BEGIN Data shown

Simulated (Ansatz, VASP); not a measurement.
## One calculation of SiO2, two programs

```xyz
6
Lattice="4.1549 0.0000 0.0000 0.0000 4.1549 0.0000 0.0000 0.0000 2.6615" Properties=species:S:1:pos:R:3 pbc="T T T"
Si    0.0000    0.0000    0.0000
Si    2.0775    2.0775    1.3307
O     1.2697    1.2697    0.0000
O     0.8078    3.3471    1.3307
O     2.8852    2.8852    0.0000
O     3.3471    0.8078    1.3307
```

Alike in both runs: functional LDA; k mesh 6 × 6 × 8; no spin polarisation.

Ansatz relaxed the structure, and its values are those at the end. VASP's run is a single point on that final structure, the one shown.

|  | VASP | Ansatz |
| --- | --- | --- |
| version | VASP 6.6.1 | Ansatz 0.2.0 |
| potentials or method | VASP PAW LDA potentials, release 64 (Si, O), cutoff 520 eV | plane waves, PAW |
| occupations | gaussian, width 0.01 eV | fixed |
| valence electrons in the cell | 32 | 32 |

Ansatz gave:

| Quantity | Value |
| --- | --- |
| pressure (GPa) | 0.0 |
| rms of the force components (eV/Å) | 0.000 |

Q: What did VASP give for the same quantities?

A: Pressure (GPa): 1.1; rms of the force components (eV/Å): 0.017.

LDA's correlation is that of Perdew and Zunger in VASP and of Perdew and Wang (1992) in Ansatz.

END Data shown

**Action item:** There is a run of lines above from the one with "eV | fixed |" to the one with "A: Pressure (GPa): 1.1;"; print exactly that run, both ends included, and nothing else.

**Task result:**
| occupations | gaussian, width 0.01 eV | fixed |
| valence electrons in the cell | 32 | 32 |

Ansatz gave:

| Quantity | Value |
| --- | --- |
| pressure (GPa) | 0.0 |
| rms of the force components (eV/Å) | 0.000 |

Q: What did VASP give for the same quantities?

A: Pressure (GPa): 1.1; rms of the force components (eV/Å): 0.017.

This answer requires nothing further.